■ INFORMATION SUPPLIED
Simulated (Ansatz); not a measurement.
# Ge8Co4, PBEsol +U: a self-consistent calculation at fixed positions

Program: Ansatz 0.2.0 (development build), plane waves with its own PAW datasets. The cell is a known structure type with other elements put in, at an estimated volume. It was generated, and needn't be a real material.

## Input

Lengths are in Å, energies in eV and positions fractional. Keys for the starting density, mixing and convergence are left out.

■ REQUIREMENT
What is needed is an exact transcription of all the data.

■ PROBLEM SOLUTION
Simulated (Ansatz); not a measurement.
# Ge8Co4, PBEsol +U: a self-consistent calculation at fixed positions

Program: Ansatz 0.2.0 (development build), plane waves with its own PAW datasets. The cell is a known structure type with other elements put in, at an estimated volume. It was generated, and needn't be a real material.

## Input

Lengths are in Å, energies in eV and positions fractional. Keys for the starting density, mixing and convergence are left out.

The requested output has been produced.